BEGIN Dataset records

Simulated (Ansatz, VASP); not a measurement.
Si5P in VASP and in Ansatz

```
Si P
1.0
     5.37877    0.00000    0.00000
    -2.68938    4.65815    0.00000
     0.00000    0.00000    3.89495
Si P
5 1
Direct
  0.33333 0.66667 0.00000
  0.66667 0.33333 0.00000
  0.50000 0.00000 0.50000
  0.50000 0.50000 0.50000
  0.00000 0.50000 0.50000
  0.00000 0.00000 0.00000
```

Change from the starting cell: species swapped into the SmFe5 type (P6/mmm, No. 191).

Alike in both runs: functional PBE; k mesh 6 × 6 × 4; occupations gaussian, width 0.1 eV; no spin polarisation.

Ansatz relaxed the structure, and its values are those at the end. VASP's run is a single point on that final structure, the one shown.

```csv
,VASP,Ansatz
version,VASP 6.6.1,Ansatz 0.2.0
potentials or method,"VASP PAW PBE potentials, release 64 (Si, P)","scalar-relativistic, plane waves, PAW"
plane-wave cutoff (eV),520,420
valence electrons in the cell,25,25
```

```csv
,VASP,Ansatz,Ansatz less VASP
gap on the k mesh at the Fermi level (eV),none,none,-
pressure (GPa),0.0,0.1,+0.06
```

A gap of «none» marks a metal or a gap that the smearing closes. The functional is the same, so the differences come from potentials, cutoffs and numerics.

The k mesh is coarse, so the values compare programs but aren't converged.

END Dataset records

• **Action item**
In the entries above, find the line with "Change from the" and the line with "Alike in both", then restate word for word both of them and every line between, with nothing more.

• **Result**
Change from the starting cell: species swapped into the SmFe5 type (P6/mmm, No. 191).

Alike in both runs: functional PBE; k mesh 6 × 6 × 4; occupations gaussian, width 0.1 eV; no spin polarisation.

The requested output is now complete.